[Recorded information]

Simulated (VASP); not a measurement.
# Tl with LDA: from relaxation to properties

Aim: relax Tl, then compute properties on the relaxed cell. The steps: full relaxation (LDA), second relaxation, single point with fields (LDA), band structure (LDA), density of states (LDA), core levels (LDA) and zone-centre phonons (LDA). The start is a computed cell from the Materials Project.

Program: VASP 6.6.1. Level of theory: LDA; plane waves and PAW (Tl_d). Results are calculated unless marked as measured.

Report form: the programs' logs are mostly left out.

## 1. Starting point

[/Recorded information]

Go through the records above and set each one down exactly, please.

Simulated (VASP); not a measurement.
# Tl with LDA: from relaxation to properties

Aim: relax Tl, then compute properties on the relaxed cell. The steps: full relaxation (LDA), second relaxation, single point with fields (LDA), band structure (LDA), density of states (LDA), core levels (LDA) and zone-centre phonons (LDA). The start is a computed cell from the Materials Project.

Program: VASP 6.6.1. Level of theory: LDA; plane waves and PAW (Tl_d). Results are calculated unless marked as measured.

Report form: the programs' logs are mostly left out.

## 1. Starting point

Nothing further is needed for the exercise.